Transcribe only the lines of the listing below from the one holding "The job: settings" through the one holding "Level: delta-SCF UKS", inclusive, without any change.

(DATA)

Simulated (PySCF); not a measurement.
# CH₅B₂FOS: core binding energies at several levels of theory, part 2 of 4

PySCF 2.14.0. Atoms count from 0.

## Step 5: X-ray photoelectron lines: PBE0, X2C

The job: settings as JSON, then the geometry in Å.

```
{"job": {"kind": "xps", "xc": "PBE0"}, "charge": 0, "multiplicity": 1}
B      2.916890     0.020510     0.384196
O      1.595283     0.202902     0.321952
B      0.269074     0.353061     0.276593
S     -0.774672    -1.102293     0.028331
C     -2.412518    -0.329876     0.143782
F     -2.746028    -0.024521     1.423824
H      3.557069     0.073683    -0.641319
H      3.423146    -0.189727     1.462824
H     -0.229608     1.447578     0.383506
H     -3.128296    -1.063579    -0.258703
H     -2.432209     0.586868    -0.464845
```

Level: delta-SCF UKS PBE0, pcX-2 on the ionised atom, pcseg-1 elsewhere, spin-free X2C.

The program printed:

(End DATA)

YOUR SOLUTION ::
The job: settings as JSON, then the geometry in Å.

```
{"job": {"kind": "xps", "xc": "PBE0"}, "charge": 0, "multiplicity": 1}
B      2.916890     0.020510     0.384196
O      1.595283     0.202902     0.321952
B      0.269074     0.353061     0.276593
S     -0.774672    -1.102293     0.028331
C     -2.412518    -0.329876     0.143782
F     -2.746028    -0.024521     1.423824
H      3.557069     0.073683    -0.641319
H      3.423146    -0.189727     1.462824
H     -0.229608     1.447578     0.383506
H     -3.128296    -1.063579    -0.258703
H     -2.432209     0.586868    -0.464845
```

Level: delta-SCF UKS PBE0, pcX-2 on the ionised atom, pcseg-1 elsewhere, spin-free X2C.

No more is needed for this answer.